→ **ASSIGNED TASK**:
In the records below, find the line holding "0 | 1/2 | 1/4 |" and the line holding "## Step 2: Density and charge transfer". Set down both, with every line between them, exactly.

START DATASET RECORDS

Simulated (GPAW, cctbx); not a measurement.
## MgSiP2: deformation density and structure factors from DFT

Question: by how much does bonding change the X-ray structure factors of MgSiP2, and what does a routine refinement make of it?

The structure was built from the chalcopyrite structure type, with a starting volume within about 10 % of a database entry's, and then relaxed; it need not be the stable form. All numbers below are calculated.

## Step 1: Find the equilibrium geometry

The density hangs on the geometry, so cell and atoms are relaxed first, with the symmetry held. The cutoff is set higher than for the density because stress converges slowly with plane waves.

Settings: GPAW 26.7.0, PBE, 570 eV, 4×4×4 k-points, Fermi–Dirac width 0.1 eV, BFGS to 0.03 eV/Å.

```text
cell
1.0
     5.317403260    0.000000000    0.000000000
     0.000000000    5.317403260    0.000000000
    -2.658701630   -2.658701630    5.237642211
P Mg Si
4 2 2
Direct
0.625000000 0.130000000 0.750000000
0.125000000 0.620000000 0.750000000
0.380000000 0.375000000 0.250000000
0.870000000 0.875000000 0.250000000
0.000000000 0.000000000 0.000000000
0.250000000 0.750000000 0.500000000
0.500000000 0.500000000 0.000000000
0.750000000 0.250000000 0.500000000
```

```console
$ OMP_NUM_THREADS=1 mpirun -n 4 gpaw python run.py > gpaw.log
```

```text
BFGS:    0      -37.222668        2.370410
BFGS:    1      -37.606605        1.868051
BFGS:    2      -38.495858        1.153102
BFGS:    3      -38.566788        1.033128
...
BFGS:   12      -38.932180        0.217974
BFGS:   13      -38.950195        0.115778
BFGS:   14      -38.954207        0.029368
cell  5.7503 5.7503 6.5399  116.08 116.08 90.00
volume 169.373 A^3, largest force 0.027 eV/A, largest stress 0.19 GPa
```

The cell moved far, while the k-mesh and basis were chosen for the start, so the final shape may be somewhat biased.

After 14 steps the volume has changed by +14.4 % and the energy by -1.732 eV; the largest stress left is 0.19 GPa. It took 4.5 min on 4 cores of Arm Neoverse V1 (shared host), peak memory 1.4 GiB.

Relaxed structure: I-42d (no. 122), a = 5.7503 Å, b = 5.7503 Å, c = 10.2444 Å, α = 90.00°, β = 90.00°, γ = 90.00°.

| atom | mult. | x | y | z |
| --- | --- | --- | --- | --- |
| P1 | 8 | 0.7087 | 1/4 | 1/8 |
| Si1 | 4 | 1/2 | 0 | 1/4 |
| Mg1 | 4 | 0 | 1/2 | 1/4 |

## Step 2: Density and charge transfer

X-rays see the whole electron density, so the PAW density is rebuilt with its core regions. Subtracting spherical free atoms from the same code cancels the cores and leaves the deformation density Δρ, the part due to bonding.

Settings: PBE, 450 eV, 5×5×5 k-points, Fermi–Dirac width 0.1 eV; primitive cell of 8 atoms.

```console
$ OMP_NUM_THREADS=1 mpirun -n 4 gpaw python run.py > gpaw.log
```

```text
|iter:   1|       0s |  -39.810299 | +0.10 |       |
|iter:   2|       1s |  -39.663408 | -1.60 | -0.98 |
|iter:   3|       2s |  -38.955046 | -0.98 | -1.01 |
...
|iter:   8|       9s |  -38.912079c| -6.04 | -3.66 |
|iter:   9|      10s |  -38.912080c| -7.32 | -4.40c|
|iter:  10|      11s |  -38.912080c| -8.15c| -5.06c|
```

END DATASET RECORDS

→ **TASK RESULT**:
| Mg1 | 4 | 0 | 1/2 | 1/4 |

## Step 2: Density and charge transfer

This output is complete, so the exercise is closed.